Assignment: Nothing in the data may change. Copy all of it exactly.

Excerpted records:
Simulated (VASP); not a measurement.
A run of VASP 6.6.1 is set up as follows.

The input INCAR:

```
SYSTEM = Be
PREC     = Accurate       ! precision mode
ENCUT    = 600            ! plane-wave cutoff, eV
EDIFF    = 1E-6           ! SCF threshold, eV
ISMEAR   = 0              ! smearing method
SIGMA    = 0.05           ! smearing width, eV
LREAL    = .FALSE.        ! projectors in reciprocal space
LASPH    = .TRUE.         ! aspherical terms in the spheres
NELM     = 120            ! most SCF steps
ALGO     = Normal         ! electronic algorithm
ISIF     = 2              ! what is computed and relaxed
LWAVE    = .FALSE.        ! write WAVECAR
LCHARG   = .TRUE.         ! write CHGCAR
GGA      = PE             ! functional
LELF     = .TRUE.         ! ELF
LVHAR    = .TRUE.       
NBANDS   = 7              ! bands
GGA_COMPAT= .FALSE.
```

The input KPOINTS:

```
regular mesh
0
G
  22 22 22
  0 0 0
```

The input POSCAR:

Reply:
Simulated (VASP); not a measurement.
A run of VASP 6.6.1 is set up as follows.

The input INCAR:

```
SYSTEM = Be
PREC     = Accurate       ! precision mode
ENCUT    = 600            ! plane-wave cutoff, eV
EDIFF    = 1E-6           ! SCF threshold, eV
ISMEAR   = 0              ! smearing method
SIGMA    = 0.05           ! smearing width, eV
LREAL    = .FALSE.        ! projectors in reciprocal space
LASPH    = .TRUE.         ! aspherical terms in the spheres
NELM     = 120            ! most SCF steps
ALGO     = Normal         ! electronic algorithm
ISIF     = 2              ! what is computed and relaxed
LWAVE    = .FALSE.        ! write WAVECAR
LCHARG   = .TRUE.         ! write CHGCAR
GGA      = PE             ! functional
LELF     = .TRUE.         ! ELF
LVHAR    = .TRUE.       
NBANDS   = 7              ! bands
GGA_COMPAT= .FALSE.
```

The input KPOINTS:

```
regular mesh
0
G
  22 22 22
  0 0 0
```

The input POSCAR:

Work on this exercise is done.